**Material provided**
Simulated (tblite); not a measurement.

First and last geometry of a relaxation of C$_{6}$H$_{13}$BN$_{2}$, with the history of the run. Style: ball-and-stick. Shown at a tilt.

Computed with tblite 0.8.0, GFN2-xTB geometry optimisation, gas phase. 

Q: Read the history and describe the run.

**Work task**
Reproduce exactly, and only, the lines from the start of the entries through the one that contains "Computed with tblite".

**Written answer**
Simulated (tblite); not a measurement.

First and last geometry of a relaxation of C$_{6}$H$_{13}$BN$_{2}$, with the history of the run. Style: ball-and-stick. Shown at a tilt.

Computed with tblite 0.8.0, GFN2-xTB geometry optimisation, gas phase. 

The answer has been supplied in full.